BEGIN Data

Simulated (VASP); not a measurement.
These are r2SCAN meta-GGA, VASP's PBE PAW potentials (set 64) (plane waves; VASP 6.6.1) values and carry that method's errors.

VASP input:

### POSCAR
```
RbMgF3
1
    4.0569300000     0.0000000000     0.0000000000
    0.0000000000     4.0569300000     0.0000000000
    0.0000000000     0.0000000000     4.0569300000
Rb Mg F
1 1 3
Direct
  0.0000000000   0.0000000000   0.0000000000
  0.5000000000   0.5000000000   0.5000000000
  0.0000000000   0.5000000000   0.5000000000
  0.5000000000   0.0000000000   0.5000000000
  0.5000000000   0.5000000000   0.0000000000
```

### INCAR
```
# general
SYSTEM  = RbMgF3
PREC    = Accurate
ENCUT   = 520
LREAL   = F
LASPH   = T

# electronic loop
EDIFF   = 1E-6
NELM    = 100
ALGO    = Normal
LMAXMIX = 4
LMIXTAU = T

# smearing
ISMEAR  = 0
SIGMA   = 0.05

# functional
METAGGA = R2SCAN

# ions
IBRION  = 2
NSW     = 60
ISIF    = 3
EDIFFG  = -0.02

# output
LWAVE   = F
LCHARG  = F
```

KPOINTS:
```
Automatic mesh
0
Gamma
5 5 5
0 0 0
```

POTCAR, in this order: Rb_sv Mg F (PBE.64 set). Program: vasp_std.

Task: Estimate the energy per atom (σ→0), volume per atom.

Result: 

END Data

● **Work instruction**: Every entry above should be written out again, precisely.

● **Worked solution**:
Simulated (VASP); not a measurement.
These are r2SCAN meta-GGA, VASP's PBE PAW potentials (set 64) (plane waves; VASP 6.6.1) values and carry that method's errors.

VASP input:

### POSCAR
```
RbMgF3
1
    4.0569300000     0.0000000000     0.0000000000
    0.0000000000     4.0569300000     0.0000000000
    0.0000000000     0.0000000000     4.0569300000
Rb Mg F
1 1 3
Direct
  0.0000000000   0.0000000000   0.0000000000
  0.5000000000   0.5000000000   0.5000000000
  0.0000000000   0.5000000000   0.5000000000
  0.5000000000   0.0000000000   0.5000000000
  0.5000000000   0.5000000000   0.0000000000
```

### INCAR
```
# general
SYSTEM  = RbMgF3
PREC    = Accurate
ENCUT   = 520
LREAL   = F
LASPH   = T

# electronic loop
EDIFF   = 1E-6
NELM    = 100
ALGO    = Normal
LMAXMIX = 4
LMIXTAU = T

# smearing
ISMEAR  = 0
SIGMA   = 0.05

# functional
METAGGA = R2SCAN

# ions
IBRION  = 2
NSW     = 60
ISIF    = 3
EDIFFG  = -0.02

# output
LWAVE   = F
LCHARG  = F
```

KPOINTS:
```
Automatic mesh
0
Gamma
5 5 5
0 0 0
```

POTCAR, in this order: Rb_sv Mg F (PBE.64 set). Program: vasp_std.

Task: Estimate the energy per atom (σ→0), volume per atom.

Result: 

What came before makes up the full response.